**Extracted data:**
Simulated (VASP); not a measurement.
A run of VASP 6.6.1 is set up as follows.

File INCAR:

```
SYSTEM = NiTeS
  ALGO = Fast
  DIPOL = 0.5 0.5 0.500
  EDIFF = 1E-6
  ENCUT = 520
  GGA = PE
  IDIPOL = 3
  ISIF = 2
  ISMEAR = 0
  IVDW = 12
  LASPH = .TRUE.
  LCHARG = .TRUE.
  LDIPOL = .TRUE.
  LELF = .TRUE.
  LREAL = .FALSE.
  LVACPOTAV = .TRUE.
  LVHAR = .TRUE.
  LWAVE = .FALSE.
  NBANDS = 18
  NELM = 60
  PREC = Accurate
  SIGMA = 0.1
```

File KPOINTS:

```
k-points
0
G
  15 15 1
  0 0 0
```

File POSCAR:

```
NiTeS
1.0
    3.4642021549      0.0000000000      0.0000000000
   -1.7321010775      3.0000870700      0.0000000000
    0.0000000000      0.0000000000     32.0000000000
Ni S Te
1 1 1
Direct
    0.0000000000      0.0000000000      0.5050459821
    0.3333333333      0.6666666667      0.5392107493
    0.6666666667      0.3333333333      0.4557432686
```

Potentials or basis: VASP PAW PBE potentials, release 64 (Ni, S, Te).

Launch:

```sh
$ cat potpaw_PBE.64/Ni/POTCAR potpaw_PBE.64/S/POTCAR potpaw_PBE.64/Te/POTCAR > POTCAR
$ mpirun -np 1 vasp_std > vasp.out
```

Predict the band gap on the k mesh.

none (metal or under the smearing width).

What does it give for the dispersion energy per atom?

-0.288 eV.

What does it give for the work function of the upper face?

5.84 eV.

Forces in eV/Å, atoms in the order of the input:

**Activity:** Retype the data precisely.

**Your response:**
Simulated (VASP); not a measurement.
A run of VASP 6.6.1 is set up as follows.

File INCAR:

```
SYSTEM = NiTeS
  ALGO = Fast
  DIPOL = 0.5 0.5 0.500
  EDIFF = 1E-6
  ENCUT = 520
  GGA = PE
  IDIPOL = 3
  ISIF = 2
  ISMEAR = 0
  IVDW = 12
  LASPH = .TRUE.
  LCHARG = .TRUE.
  LDIPOL = .TRUE.
  LELF = .TRUE.
  LREAL = .FALSE.
  LVACPOTAV = .TRUE.
  LVHAR = .TRUE.
  LWAVE = .FALSE.
  NBANDS = 18
  NELM = 60
  PREC = Accurate
  SIGMA = 0.1
```

File KPOINTS:

```
k-points
0
G
  15 15 1
  0 0 0
```

File POSCAR:

```
NiTeS
1.0
    3.4642021549      0.0000000000      0.0000000000
   -1.7321010775      3.0000870700      0.0000000000
    0.0000000000      0.0000000000     32.0000000000
Ni S Te
1 1 1
Direct
    0.0000000000      0.0000000000      0.5050459821
    0.3333333333      0.6666666667      0.5392107493
    0.6666666667      0.3333333333      0.4557432686
```

Potentials or basis: VASP PAW PBE potentials, release 64 (Ni, S, Te).

Launch:

```sh
$ cat potpaw_PBE.64/Ni/POTCAR potpaw_PBE.64/S/POTCAR potpaw_PBE.64/Te/POTCAR > POTCAR
$ mpirun -np 1 vasp_std > vasp.out
```

Predict the band gap on the k mesh.

none (metal or under the smearing width).

What does it give for the dispersion energy per atom?

-0.288 eV.

What does it give for the work function of the upper face?

5.84 eV.

Forces in eV/Å, atoms in the order of the input:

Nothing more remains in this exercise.